(DATASET EXTRACT)
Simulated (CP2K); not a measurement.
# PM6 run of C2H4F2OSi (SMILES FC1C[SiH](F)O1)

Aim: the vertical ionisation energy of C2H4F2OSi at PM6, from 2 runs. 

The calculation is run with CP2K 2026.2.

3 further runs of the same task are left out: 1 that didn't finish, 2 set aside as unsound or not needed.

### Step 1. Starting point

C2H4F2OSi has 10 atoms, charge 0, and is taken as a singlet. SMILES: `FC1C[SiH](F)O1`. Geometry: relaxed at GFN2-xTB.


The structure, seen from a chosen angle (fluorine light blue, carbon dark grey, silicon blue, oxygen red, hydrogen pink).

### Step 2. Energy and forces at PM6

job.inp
(End DATASET EXTRACT)

• **ACTIVITY**
Output, please, only the lines running from the start of the entries through the line that contains "### Step 2. Energy and forces at PM6", including both of those lines.

• **TASK RESPONSE**
Simulated (CP2K); not a measurement.
# PM6 run of C2H4F2OSi (SMILES FC1C[SiH](F)O1)

Aim: the vertical ionisation energy of C2H4F2OSi at PM6, from 2 runs. 

The calculation is run with CP2K 2026.2.

3 further runs of the same task are left out: 1 that didn't finish, 2 set aside as unsound or not needed.

### Step 1. Starting point

C2H4F2OSi has 10 atoms, charge 0, and is taken as a singlet. SMILES: `FC1C[SiH](F)O1`. Geometry: relaxed at GFN2-xTB.


The structure, seen from a chosen angle (fluorine light blue, carbon dark grey, silicon blue, oxygen red, hydrogen pink).

### Step 2. Energy and forces at PM6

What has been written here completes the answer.